Repeat only the stretch of lines below that runs from the line with "3 geometries from" through the line with "Question: Order the", unaltered.

* Material provided:
———

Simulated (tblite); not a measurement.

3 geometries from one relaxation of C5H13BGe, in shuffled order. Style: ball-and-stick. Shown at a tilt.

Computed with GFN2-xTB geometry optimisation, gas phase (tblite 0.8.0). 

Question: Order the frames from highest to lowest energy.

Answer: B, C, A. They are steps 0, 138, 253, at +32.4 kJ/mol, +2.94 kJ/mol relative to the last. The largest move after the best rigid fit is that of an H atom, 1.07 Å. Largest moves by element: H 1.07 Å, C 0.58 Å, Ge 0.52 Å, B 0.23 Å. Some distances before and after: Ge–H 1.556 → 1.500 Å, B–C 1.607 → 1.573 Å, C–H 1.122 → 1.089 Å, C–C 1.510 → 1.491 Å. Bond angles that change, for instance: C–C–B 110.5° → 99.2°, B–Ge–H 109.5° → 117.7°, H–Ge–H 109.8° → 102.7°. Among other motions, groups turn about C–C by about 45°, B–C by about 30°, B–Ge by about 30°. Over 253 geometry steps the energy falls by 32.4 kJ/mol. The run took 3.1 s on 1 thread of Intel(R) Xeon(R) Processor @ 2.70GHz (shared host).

———

* Worked solution:
3 geometries from one relaxation of C5H13BGe, in shuffled order. Style: ball-and-stick. Shown at a tilt.

Computed with GFN2-xTB geometry optimisation, gas phase (tblite 0.8.0). 

Question: Order the frames from highest to lowest energy.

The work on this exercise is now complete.